• • • • •
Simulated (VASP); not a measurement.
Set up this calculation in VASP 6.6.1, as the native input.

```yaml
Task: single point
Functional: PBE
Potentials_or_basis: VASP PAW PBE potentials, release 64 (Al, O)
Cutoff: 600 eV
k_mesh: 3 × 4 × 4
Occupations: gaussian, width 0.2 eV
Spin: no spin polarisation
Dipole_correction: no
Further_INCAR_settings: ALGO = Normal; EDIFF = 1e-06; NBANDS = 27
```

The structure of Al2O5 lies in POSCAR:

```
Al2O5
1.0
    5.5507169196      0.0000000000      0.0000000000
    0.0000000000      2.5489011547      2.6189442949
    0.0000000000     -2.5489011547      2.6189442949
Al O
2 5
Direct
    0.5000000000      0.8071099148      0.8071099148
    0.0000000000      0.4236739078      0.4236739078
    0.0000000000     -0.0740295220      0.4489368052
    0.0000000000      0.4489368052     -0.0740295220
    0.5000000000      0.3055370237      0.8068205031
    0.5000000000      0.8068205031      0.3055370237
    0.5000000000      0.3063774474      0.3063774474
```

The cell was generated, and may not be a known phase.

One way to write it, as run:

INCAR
• • • • •

ACTIVITY:
Write the records out precisely, omitting nothing.

RESPONSE AREA:
Simulated (VASP); not a measurement.
Set up this calculation in VASP 6.6.1, as the native input.

```yaml
Task: single point
Functional: PBE
Potentials_or_basis: VASP PAW PBE potentials, release 64 (Al, O)
Cutoff: 600 eV
k_mesh: 3 × 4 × 4
Occupations: gaussian, width 0.2 eV
Spin: no spin polarisation
Dipole_correction: no
Further_INCAR_settings: ALGO = Normal; EDIFF = 1e-06; NBANDS = 27
```

The structure of Al2O5 lies in POSCAR:

```
Al2O5
1.0
    5.5507169196      0.0000000000      0.0000000000
    0.0000000000      2.5489011547      2.6189442949
    0.0000000000     -2.5489011547      2.6189442949
Al O
2 5
Direct
    0.5000000000      0.8071099148      0.8071099148
    0.0000000000      0.4236739078      0.4236739078
    0.0000000000     -0.0740295220      0.4489368052
    0.0000000000      0.4489368052     -0.0740295220
    0.5000000000      0.3055370237      0.8068205031
    0.5000000000      0.8068205031      0.3055370237
    0.5000000000      0.3063774474      0.3063774474
```

The cell was generated, and may not be a known phase.

One way to write it, as run:

INCAR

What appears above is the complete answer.